* [WORK TASK] Copy all of the records word for word.

[[ DATA EXTRACT, beginning ]]

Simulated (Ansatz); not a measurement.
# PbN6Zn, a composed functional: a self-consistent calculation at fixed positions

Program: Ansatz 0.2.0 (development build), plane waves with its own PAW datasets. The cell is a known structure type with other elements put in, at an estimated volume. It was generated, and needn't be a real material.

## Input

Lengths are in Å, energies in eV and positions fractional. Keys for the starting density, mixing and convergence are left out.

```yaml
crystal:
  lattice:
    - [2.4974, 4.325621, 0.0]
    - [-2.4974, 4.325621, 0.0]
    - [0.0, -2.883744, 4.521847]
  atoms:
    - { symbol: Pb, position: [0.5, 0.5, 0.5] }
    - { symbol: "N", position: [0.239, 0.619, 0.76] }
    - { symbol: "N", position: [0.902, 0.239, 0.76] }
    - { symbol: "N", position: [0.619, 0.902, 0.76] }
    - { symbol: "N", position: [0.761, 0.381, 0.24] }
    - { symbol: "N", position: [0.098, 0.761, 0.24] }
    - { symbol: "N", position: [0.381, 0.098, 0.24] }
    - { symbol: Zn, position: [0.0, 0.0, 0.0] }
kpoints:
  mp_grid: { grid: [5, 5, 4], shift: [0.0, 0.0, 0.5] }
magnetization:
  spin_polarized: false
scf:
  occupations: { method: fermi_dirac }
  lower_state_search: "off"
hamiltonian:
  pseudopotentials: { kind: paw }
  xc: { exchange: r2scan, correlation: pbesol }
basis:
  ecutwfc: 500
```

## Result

[[ DATA EXTRACT, end ]]

* [TASK RESULT]
Simulated (Ansatz); not a measurement.
# PbN6Zn, a composed functional: a self-consistent calculation at fixed positions

Program: Ansatz 0.2.0 (development build), plane waves with its own PAW datasets. The cell is a known structure type with other elements put in, at an estimated volume. It was generated, and needn't be a real material.

## Input

Lengths are in Å, energies in eV and positions fractional. Keys for the starting density, mixing and convergence are left out.

```yaml
crystal:
  lattice:
    - [2.4974, 4.325621, 0.0]
    - [-2.4974, 4.325621, 0.0]
    - [0.0, -2.883744, 4.521847]
  atoms:
    - { symbol: Pb, position: [0.5, 0.5, 0.5] }
    - { symbol: "N", position: [0.239, 0.619, 0.76] }
    - { symbol: "N", position: [0.902, 0.239, 0.76] }
    - { symbol: "N", position: [0.619, 0.902, 0.76] }
    - { symbol: "N", position: [0.761, 0.381, 0.24] }
    - { symbol: "N", position: [0.098, 0.761, 0.24] }
    - { symbol: "N", position: [0.381, 0.098, 0.24] }
    - { symbol: Zn, position: [0.0, 0.0, 0.0] }
kpoints:
  mp_grid: { grid: [5, 5, 4], shift: [0.0, 0.0, 0.5] }
magnetization:
  spin_polarized: false
scf:
  occupations: { method: fermi_dirac }
  lower_state_search: "off"
hamiltonian:
  pseudopotentials: { kind: paw }
  xc: { exchange: r2scan, correlation: pbesol }
basis:
  ecutwfc: 500
```

## Result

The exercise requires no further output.